** REQUIRED ACTION **
In the entries below, find the line with "Aim: how the" and print exactly every line from there up to and including the line with "Ansatz 0.2.0; plane-wave", with no other lines.

** GIVEN RECORDS **
....

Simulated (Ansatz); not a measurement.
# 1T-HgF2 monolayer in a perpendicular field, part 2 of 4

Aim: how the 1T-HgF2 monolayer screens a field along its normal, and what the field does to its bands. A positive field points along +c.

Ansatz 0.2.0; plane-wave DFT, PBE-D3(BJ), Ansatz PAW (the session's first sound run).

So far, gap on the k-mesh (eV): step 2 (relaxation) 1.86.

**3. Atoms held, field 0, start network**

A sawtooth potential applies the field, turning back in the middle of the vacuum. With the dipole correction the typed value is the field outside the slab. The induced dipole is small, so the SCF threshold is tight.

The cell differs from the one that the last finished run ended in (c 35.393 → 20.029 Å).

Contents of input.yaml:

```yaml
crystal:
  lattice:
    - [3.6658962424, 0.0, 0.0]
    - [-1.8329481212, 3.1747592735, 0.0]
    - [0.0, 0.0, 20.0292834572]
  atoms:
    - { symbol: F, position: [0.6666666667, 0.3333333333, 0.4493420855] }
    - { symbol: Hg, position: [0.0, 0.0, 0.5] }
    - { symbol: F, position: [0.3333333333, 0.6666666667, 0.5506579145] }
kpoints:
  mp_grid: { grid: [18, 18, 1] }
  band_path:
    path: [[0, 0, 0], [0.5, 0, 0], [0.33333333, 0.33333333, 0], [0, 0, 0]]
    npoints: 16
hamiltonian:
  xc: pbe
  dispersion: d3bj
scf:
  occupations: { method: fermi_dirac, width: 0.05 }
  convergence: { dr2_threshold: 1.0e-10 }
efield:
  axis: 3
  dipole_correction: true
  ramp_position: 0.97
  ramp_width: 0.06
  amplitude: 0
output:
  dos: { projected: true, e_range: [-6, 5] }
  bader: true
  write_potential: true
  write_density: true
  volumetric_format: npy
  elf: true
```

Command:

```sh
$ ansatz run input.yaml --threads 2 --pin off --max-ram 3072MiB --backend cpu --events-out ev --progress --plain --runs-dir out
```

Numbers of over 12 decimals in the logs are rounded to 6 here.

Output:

....

** ANSWER AREA **
Aim: how the 1T-HgF2 monolayer screens a field along its normal, and what the field does to its bands. A positive field points along +c.

Ansatz 0.2.0; plane-wave DFT, PBE-D3(BJ), Ansatz PAW (the session's first sound run).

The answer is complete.